* **RECORDS SHOWN**:
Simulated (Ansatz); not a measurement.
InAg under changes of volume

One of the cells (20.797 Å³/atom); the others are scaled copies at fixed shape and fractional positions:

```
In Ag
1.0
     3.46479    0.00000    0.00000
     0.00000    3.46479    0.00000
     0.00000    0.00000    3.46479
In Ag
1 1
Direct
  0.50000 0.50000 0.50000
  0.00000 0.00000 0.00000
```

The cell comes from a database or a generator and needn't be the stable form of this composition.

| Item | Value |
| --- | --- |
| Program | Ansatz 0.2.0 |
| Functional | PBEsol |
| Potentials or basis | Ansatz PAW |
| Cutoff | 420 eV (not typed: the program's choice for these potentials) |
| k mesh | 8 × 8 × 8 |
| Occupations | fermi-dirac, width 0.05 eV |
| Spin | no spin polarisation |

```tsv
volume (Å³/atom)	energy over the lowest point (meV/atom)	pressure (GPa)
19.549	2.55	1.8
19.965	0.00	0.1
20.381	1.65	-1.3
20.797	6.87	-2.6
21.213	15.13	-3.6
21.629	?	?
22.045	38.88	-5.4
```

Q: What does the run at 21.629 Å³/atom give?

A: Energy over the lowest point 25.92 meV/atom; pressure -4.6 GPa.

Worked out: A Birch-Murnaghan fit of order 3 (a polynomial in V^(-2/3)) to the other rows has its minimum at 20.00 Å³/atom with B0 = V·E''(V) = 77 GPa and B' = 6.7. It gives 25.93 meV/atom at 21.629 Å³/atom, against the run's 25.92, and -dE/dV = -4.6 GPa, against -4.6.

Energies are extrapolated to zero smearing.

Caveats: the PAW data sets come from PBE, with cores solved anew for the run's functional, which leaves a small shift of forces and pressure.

* **ACTIVITY**:
Write out the records in full, exactly as they appear above.

* **TASK OUTPUT**:
Simulated (Ansatz); not a measurement.
InAg under changes of volume

One of the cells (20.797 Å³/atom); the others are scaled copies at fixed shape and fractional positions:

```
In Ag
1.0
     3.46479    0.00000    0.00000
     0.00000    3.46479    0.00000
     0.00000    0.00000    3.46479
In Ag
1 1
Direct
  0.50000 0.50000 0.50000
  0.00000 0.00000 0.00000
```

The cell comes from a database or a generator and needn't be the stable form of this composition.

| Item | Value |
| --- | --- |
| Program | Ansatz 0.2.0 |
| Functional | PBEsol |
| Potentials or basis | Ansatz PAW |
| Cutoff | 420 eV (not typed: the program's choice for these potentials) |
| k mesh | 8 × 8 × 8 |
| Occupations | fermi-dirac, width 0.05 eV |
| Spin | no spin polarisation |

```tsv
volume (Å³/atom)	energy over the lowest point (meV/atom)	pressure (GPa)
19.549	2.55	1.8
19.965	0.00	0.1
20.381	1.65	-1.3
20.797	6.87	-2.6
21.213	15.13	-3.6
21.629	?	?
22.045	38.88	-5.4
```

Q: What does the run at 21.629 Å³/atom give?

A: Energy over the lowest point 25.92 meV/atom; pressure -4.6 GPa.

Worked out: A Birch-Murnaghan fit of order 3 (a polynomial in V^(-2/3)) to the other rows has its minimum at 20.00 Å³/atom with B0 = V·E''(V) = 77 GPa and B' = 6.7. It gives 25.93 meV/atom at 21.629 Å³/atom, against the run's 25.92, and -dE/dV = -4.6 GPa, against -4.6.

Energies are extrapolated to zero smearing.

Caveats: the PAW data sets come from PBE, with cores solved anew for the run's functional, which leaves a small shift of forces and pressure.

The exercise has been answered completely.